# Work order
Word for word, restate the lines from the start of the data down to the line with "Atom by atom", both included.

-------------------------

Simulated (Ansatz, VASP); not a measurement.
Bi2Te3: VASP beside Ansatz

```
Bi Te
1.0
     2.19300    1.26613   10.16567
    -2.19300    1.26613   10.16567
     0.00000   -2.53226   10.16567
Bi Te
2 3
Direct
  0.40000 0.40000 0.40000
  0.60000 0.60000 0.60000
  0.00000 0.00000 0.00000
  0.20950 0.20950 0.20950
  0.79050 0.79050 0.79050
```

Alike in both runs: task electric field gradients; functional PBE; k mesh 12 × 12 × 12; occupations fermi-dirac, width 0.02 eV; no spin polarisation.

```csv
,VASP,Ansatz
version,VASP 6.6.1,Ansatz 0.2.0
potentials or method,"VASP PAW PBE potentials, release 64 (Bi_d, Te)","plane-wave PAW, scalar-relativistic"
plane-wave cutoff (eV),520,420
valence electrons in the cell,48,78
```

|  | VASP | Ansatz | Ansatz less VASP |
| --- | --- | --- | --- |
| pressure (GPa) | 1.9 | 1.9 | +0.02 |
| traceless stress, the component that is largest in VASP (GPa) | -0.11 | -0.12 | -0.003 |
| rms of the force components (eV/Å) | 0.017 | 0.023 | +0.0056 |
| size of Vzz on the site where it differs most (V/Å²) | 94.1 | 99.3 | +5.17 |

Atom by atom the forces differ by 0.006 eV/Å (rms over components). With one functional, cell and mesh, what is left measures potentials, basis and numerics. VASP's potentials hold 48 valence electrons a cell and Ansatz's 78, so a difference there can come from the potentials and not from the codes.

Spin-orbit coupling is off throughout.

-------------------------

# Written response
Simulated (Ansatz, VASP); not a measurement.
Bi2Te3: VASP beside Ansatz

```
Bi Te
1.0
     2.19300    1.26613   10.16567
    -2.19300    1.26613   10.16567
     0.00000   -2.53226   10.16567
Bi Te
2 3
Direct
  0.40000 0.40000 0.40000
  0.60000 0.60000 0.60000
  0.00000 0.00000 0.00000
  0.20950 0.20950 0.20950
  0.79050 0.79050 0.79050
```

Alike in both runs: task electric field gradients; functional PBE; k mesh 12 × 12 × 12; occupations fermi-dirac, width 0.02 eV; no spin polarisation.

```csv
,VASP,Ansatz
version,VASP 6.6.1,Ansatz 0.2.0
potentials or method,"VASP PAW PBE potentials, release 64 (Bi_d, Te)","plane-wave PAW, scalar-relativistic"
plane-wave cutoff (eV),520,420
valence electrons in the cell,48,78
```

|  | VASP | Ansatz | Ansatz less VASP |
| --- | --- | --- | --- |
| pressure (GPa) | 1.9 | 1.9 | +0.02 |
| traceless stress, the component that is largest in VASP (GPa) | -0.11 | -0.12 | -0.003 |
| rms of the force components (eV/Å) | 0.017 | 0.023 | +0.0056 |
| size of Vzz on the site where it differs most (V/Å²) | 94.1 | 99.3 | +5.17 |

Atom by atom the forces differ by 0.006 eV/Å (rms over components). With one functional, cell and mesh, what is left measures potentials, basis and numerics. VASP's potentials hold 48 valence electrons a cell and Ansatz's 78, so a difference there can come from the potentials and not from the codes.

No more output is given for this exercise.